# EXERCISE DATA:
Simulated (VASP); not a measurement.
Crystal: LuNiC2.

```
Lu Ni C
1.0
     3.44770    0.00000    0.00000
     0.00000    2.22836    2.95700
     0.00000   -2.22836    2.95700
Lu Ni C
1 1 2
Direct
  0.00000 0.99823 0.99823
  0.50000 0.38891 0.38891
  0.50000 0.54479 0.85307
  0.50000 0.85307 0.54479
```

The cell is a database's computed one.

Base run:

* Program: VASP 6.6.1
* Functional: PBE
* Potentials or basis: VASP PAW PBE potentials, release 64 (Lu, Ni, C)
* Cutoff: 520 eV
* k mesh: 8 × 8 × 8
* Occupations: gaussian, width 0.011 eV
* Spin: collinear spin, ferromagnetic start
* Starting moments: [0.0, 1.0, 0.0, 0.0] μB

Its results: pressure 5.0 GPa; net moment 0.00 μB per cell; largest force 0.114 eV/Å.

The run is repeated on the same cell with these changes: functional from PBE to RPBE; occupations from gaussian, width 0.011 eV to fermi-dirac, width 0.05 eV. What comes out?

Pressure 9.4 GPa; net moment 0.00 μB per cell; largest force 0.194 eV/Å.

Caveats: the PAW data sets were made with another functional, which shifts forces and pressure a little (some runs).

# REQUIREMENT:
Word for word, transcribe the entire listing shown above.

# RESPONSE BOX:
Simulated (VASP); not a measurement.
Crystal: LuNiC2.

```
Lu Ni C
1.0
     3.44770    0.00000    0.00000
     0.00000    2.22836    2.95700
     0.00000   -2.22836    2.95700
Lu Ni C
1 1 2
Direct
  0.00000 0.99823 0.99823
  0.50000 0.38891 0.38891
  0.50000 0.54479 0.85307
  0.50000 0.85307 0.54479
```

The cell is a database's computed one.

Base run:

* Program: VASP 6.6.1
* Functional: PBE
* Potentials or basis: VASP PAW PBE potentials, release 64 (Lu, Ni, C)
* Cutoff: 520 eV
* k mesh: 8 × 8 × 8
* Occupations: gaussian, width 0.011 eV
* Spin: collinear spin, ferromagnetic start
* Starting moments: [0.0, 1.0, 0.0, 0.0] μB

Its results: pressure 5.0 GPa; net moment 0.00 μB per cell; largest force 0.114 eV/Å.

The run is repeated on the same cell with these changes: functional from PBE to RPBE; occupations from gaussian, width 0.011 eV to fermi-dirac, width 0.05 eV. What comes out?

Pressure 9.4 GPa; net moment 0.00 μB per cell; largest force 0.194 eV/Å.

Caveats: the PAW data sets were made with another functional, which shifts forces and pressure a little (some runs).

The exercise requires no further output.